--*--
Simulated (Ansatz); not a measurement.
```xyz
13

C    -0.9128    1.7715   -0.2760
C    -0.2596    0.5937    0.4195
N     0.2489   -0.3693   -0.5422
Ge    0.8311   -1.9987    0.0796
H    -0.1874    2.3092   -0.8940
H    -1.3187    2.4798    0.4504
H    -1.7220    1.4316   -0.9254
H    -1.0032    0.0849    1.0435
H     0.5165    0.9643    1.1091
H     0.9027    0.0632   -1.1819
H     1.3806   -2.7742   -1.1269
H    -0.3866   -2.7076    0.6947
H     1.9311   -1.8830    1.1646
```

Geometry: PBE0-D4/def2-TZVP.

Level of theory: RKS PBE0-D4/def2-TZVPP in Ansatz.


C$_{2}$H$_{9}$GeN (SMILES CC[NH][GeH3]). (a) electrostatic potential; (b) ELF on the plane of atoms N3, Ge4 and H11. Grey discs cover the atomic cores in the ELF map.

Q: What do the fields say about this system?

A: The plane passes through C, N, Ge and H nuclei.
--*--

WORK ORDER:
Transcribe the records exactly as they appear.

REPLY:
Simulated (Ansatz); not a measurement.
```xyz
13

C    -0.9128    1.7715   -0.2760
C    -0.2596    0.5937    0.4195
N     0.2489   -0.3693   -0.5422
Ge    0.8311   -1.9987    0.0796
H    -0.1874    2.3092   -0.8940
H    -1.3187    2.4798    0.4504
H    -1.7220    1.4316   -0.9254
H    -1.0032    0.0849    1.0435
H     0.5165    0.9643    1.1091
H     0.9027    0.0632   -1.1819
H     1.3806   -2.7742   -1.1269
H    -0.3866   -2.7076    0.6947
H     1.9311   -1.8830    1.1646
```

Geometry: PBE0-D4/def2-TZVP.

Level of theory: RKS PBE0-D4/def2-TZVPP in Ansatz.


C$_{2}$H$_{9}$GeN (SMILES CC[NH][GeH3]). (a) electrostatic potential; (b) ELF on the plane of atoms N3, Ge4 and H11. Grey discs cover the atomic cores in the ELF map.

Q: What do the fields say about this system?

A: The plane passes through C, N, Ge and H nuclei.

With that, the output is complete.